DATA FOR ANALYSIS:
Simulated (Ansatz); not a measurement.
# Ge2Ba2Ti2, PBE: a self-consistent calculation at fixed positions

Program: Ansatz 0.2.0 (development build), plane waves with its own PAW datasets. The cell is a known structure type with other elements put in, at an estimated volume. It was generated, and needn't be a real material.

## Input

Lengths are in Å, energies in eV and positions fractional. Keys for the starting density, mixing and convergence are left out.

WORK REQUEST:
Every record should be given again without alteration.

WRITTEN SOLUTION:
Simulated (Ansatz); not a measurement.
# Ge2Ba2Ti2, PBE: a self-consistent calculation at fixed positions

Program: Ansatz 0.2.0 (development build), plane waves with its own PAW datasets. The cell is a known structure type with other elements put in, at an estimated volume. It was generated, and needn't be a real material.

## Input

Lengths are in Å, energies in eV and positions fractional. Keys for the starting density, mixing and convergence are left out.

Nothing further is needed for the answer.